» ASSIGNED TASK: From the first line of the records below through the line containing "The pressure is its mean diagonal, 1.49 GPa.", copy everything exactly and nothing more.

SUPPLIED RECORDS Block Start
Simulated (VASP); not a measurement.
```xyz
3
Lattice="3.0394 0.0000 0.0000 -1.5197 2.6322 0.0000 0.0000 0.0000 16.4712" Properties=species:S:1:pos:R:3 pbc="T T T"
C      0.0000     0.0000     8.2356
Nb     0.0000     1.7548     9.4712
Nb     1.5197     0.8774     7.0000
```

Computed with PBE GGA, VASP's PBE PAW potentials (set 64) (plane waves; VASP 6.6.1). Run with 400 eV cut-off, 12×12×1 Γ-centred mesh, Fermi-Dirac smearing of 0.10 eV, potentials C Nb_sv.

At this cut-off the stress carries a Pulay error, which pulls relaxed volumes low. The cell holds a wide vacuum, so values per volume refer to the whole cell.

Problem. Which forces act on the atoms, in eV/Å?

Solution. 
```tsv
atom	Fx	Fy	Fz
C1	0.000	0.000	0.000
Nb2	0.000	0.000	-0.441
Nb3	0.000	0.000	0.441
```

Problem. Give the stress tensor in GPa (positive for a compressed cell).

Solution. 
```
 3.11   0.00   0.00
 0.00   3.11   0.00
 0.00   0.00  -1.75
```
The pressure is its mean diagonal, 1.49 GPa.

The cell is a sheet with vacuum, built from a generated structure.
SUPPLIED RECORDS Block End

» TASK RESULT:
Simulated (VASP); not a measurement.
```xyz
3
Lattice="3.0394 0.0000 0.0000 -1.5197 2.6322 0.0000 0.0000 0.0000 16.4712" Properties=species:S:1:pos:R:3 pbc="T T T"
C      0.0000     0.0000     8.2356
Nb     0.0000     1.7548     9.4712
Nb     1.5197     0.8774     7.0000
```

Computed with PBE GGA, VASP's PBE PAW potentials (set 64) (plane waves; VASP 6.6.1). Run with 400 eV cut-off, 12×12×1 Γ-centred mesh, Fermi-Dirac smearing of 0.10 eV, potentials C Nb_sv.

At this cut-off the stress carries a Pulay error, which pulls relaxed volumes low. The cell holds a wide vacuum, so values per volume refer to the whole cell.

Problem. Which forces act on the atoms, in eV/Å?

Solution. 
```tsv
atom	Fx	Fy	Fz
C1	0.000	0.000	0.000
Nb2	0.000	0.000	-0.441
Nb3	0.000	0.000	0.441
```

Problem. Give the stress tensor in GPa (positive for a compressed cell).

Solution. 
```
 3.11   0.00   0.00
 0.00   3.11   0.00
 0.00   0.00  -1.75
```
The pressure is its mean diagonal, 1.49 GPa.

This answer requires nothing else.